**BRIEF**.
Produce the listing below again, exactly as shown.

******************************
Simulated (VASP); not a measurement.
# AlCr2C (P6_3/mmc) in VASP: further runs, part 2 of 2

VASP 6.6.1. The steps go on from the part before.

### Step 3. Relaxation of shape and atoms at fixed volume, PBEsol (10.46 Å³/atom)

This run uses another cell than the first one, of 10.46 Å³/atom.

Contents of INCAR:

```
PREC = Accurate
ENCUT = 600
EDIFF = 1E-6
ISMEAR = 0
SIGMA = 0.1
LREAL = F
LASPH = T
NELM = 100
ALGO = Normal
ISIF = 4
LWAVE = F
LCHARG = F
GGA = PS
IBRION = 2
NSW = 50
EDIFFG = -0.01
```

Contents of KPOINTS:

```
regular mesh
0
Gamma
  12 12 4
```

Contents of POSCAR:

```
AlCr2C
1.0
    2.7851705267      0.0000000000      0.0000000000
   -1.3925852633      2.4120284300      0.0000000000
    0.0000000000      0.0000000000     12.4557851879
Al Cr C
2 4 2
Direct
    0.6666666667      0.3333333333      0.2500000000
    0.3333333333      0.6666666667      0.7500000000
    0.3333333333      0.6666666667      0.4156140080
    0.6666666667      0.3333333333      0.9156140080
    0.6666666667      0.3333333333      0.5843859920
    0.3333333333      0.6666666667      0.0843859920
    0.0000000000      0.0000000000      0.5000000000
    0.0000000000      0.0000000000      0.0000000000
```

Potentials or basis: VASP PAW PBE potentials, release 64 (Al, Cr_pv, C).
******************************

**EXERCISE RESPONSE**.
Simulated (VASP); not a measurement.
# AlCr2C (P6_3/mmc) in VASP: further runs, part 2 of 2

VASP 6.6.1. The steps go on from the part before.

### Step 3. Relaxation of shape and atoms at fixed volume, PBEsol (10.46 Å³/atom)

This run uses another cell than the first one, of 10.46 Å³/atom.

Contents of INCAR:

```
PREC = Accurate
ENCUT = 600
EDIFF = 1E-6
ISMEAR = 0
SIGMA = 0.1
LREAL = F
LASPH = T
NELM = 100
ALGO = Normal
ISIF = 4
LWAVE = F
LCHARG = F
GGA = PS
IBRION = 2
NSW = 50
EDIFFG = -0.01
```

Contents of KPOINTS:

```
regular mesh
0
Gamma
  12 12 4
```

Contents of POSCAR:

```
AlCr2C
1.0
    2.7851705267      0.0000000000      0.0000000000
   -1.3925852633      2.4120284300      0.0000000000
    0.0000000000      0.0000000000     12.4557851879
Al Cr C
2 4 2
Direct
    0.6666666667      0.3333333333      0.2500000000
    0.3333333333      0.6666666667      0.7500000000
    0.3333333333      0.6666666667      0.4156140080
    0.6666666667      0.3333333333      0.9156140080
    0.6666666667      0.3333333333      0.5843859920
    0.3333333333      0.6666666667      0.0843859920
    0.0000000000      0.0000000000      0.5000000000
    0.0000000000      0.0000000000      0.0000000000
```

Potentials or basis: VASP PAW PBE potentials, release 64 (Al, Cr_pv, C).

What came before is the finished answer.